→ **Work request**
Your output should be the lines from the start of the data through the line containing "0.3333 | 0.9167 |", exactly and nothing more.

★ ★ ★ ★ ★

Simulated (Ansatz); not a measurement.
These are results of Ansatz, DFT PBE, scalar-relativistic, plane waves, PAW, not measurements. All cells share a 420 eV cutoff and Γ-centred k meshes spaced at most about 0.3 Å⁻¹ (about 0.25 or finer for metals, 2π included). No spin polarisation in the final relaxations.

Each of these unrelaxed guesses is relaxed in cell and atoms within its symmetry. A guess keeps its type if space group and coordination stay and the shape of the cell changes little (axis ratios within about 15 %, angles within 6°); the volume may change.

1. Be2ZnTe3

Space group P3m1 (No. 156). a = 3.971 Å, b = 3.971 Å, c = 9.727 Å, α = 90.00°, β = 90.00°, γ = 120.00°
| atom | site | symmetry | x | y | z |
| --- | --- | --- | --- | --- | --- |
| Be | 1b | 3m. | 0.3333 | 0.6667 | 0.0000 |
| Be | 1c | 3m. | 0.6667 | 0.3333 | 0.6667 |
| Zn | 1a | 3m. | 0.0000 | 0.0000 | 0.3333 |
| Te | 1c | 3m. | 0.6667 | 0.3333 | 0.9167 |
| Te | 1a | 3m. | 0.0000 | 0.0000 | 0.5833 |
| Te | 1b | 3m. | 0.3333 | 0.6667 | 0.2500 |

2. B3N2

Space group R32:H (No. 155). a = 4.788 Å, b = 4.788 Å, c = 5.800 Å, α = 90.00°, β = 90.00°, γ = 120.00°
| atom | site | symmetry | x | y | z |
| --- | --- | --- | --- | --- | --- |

★ ★ ★ ★ ★

→ **Written response**
Simulated (Ansatz); not a measurement.
These are results of Ansatz, DFT PBE, scalar-relativistic, plane waves, PAW, not measurements. All cells share a 420 eV cutoff and Γ-centred k meshes spaced at most about 0.3 Å⁻¹ (about 0.25 or finer for metals, 2π included). No spin polarisation in the final relaxations.

Each of these unrelaxed guesses is relaxed in cell and atoms within its symmetry. A guess keeps its type if space group and coordination stay and the shape of the cell changes little (axis ratios within about 15 %, angles within 6°); the volume may change.

1. Be2ZnTe3

Space group P3m1 (No. 156). a = 3.971 Å, b = 3.971 Å, c = 9.727 Å, α = 90.00°, β = 90.00°, γ = 120.00°
| atom | site | symmetry | x | y | z |
| --- | --- | --- | --- | --- | --- |
| Be | 1b | 3m. | 0.3333 | 0.6667 | 0.0000 |
| Be | 1c | 3m. | 0.6667 | 0.3333 | 0.6667 |
| Zn | 1a | 3m. | 0.0000 | 0.0000 | 0.3333 |
| Te | 1c | 3m. | 0.6667 | 0.3333 | 0.9167 |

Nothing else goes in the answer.